══ Information supplied

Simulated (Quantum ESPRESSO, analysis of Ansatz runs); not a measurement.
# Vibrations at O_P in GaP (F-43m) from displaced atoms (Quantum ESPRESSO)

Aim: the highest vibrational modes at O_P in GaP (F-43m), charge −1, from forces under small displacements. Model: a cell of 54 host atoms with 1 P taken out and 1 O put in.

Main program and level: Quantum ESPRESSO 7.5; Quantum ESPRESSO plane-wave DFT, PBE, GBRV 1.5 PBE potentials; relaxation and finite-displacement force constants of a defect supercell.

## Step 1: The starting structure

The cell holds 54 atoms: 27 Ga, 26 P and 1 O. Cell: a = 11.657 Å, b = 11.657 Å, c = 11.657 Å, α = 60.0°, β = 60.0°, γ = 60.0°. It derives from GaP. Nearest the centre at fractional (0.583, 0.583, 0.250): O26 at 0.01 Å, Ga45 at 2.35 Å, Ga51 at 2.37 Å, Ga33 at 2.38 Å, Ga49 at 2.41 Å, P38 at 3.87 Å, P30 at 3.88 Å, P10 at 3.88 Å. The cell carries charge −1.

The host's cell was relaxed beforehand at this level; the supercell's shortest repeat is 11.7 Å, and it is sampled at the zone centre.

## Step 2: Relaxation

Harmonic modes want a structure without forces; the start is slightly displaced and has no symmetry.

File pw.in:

════

_Exercise_
Please print the whole of the material verbatim.

_Task solution_
Simulated (Quantum ESPRESSO, analysis of Ansatz runs); not a measurement.
# Vibrations at O_P in GaP (F-43m) from displaced atoms (Quantum ESPRESSO)

Aim: the highest vibrational modes at O_P in GaP (F-43m), charge −1, from forces under small displacements. Model: a cell of 54 host atoms with 1 P taken out and 1 O put in.

Main program and level: Quantum ESPRESSO 7.5; Quantum ESPRESSO plane-wave DFT, PBE, GBRV 1.5 PBE potentials; relaxation and finite-displacement force constants of a defect supercell.

## Step 1: The starting structure

The cell holds 54 atoms: 27 Ga, 26 P and 1 O. Cell: a = 11.657 Å, b = 11.657 Å, c = 11.657 Å, α = 60.0°, β = 60.0°, γ = 60.0°. It derives from GaP. Nearest the centre at fractional (0.583, 0.583, 0.250): O26 at 0.01 Å, Ga45 at 2.35 Å, Ga51 at 2.37 Å, Ga33 at 2.38 Å, Ga49 at 2.41 Å, P38 at 3.87 Å, P30 at 3.88 Å, P10 at 3.88 Å. The cell carries charge −1.

The host's cell was relaxed beforehand at this level; the supercell's shortest repeat is 11.7 Å, and it is sampled at the zone centre.

## Step 2: Relaxation

Harmonic modes want a structure without forces; the start is slightly displaced and has no symmetry.

File pw.in:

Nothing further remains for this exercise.